## Supplied entries

◆ ◆ ◆ ◆

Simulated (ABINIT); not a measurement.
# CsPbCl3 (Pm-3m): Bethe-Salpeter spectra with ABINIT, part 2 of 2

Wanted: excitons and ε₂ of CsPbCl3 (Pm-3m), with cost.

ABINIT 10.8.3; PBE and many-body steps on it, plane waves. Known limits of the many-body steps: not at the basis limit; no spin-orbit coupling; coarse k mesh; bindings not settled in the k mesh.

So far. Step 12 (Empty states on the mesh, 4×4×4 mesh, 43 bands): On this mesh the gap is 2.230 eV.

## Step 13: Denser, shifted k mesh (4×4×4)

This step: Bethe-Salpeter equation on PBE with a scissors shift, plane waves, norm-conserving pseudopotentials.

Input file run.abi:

◆ ◆ ◆ ◆

## Work request
Give the complete listing a second time, exactly as it reads.

## Exercise solution
Simulated (ABINIT); not a measurement.
# CsPbCl3 (Pm-3m): Bethe-Salpeter spectra with ABINIT, part 2 of 2

Wanted: excitons and ε₂ of CsPbCl3 (Pm-3m), with cost.

ABINIT 10.8.3; PBE and many-body steps on it, plane waves. Known limits of the many-body steps: not at the basis limit; no spin-orbit coupling; coarse k mesh; bindings not settled in the k mesh.

So far. Step 12 (Empty states on the mesh, 4×4×4 mesh, 43 bands): On this mesh the gap is 2.230 eV.

## Step 13: Denser, shifted k mesh (4×4×4)

This step: Bethe-Salpeter equation on PBE with a scissors shift, plane waves, norm-conserving pseudopotentials.

Input file run.abi:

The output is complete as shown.